- _Work request_: A complete, exact copy of the data is the required answer.

# # # # #
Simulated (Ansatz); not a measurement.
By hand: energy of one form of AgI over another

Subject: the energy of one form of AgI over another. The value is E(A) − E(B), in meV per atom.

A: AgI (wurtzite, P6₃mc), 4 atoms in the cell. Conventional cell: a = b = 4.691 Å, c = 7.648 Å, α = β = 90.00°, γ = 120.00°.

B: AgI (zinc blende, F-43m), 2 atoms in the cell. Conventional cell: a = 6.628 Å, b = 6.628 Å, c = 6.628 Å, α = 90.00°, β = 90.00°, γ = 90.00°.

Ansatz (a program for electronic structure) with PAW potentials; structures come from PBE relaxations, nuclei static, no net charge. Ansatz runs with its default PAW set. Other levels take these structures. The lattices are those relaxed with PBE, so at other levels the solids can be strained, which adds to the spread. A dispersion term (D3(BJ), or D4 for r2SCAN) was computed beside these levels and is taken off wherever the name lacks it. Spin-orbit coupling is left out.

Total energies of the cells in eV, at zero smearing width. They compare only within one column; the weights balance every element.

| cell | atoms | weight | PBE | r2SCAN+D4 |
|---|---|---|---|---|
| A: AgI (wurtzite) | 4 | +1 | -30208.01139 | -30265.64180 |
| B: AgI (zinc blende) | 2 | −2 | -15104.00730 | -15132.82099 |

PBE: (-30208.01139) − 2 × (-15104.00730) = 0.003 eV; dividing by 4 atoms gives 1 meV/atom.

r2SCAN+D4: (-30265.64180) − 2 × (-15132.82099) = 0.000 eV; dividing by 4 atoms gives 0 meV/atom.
# # # # #

- _Response box_:
Simulated (Ansatz); not a measurement.
By hand: energy of one form of AgI over another

Subject: the energy of one form of AgI over another. The value is E(A) − E(B), in meV per atom.

A: AgI (wurtzite, P6₃mc), 4 atoms in the cell. Conventional cell: a = b = 4.691 Å, c = 7.648 Å, α = β = 90.00°, γ = 120.00°.

B: AgI (zinc blende, F-43m), 2 atoms in the cell. Conventional cell: a = 6.628 Å, b = 6.628 Å, c = 6.628 Å, α = 90.00°, β = 90.00°, γ = 90.00°.

Ansatz (a program for electronic structure) with PAW potentials; structures come from PBE relaxations, nuclei static, no net charge. Ansatz runs with its default PAW set. Other levels take these structures. The lattices are those relaxed with PBE, so at other levels the solids can be strained, which adds to the spread. A dispersion term (D3(BJ), or D4 for r2SCAN) was computed beside these levels and is taken off wherever the name lacks it. Spin-orbit coupling is left out.

Total energies of the cells in eV, at zero smearing width. They compare only within one column; the weights balance every element.

| cell | atoms | weight | PBE | r2SCAN+D4 |
|---|---|---|---|---|
| A: AgI (wurtzite) | 4 | +1 | -30208.01139 | -30265.64180 |
| B: AgI (zinc blende) | 2 | −2 | -15104.00730 | -15132.82099 |

PBE: (-30208.01139) − 2 × (-15104.00730) = 0.003 eV; dividing by 4 atoms gives 1 meV/atom.

r2SCAN+D4: (-30265.64180) − 2 × (-15132.82099) = 0.000 eV; dividing by 4 atoms gives 0 meV/atom.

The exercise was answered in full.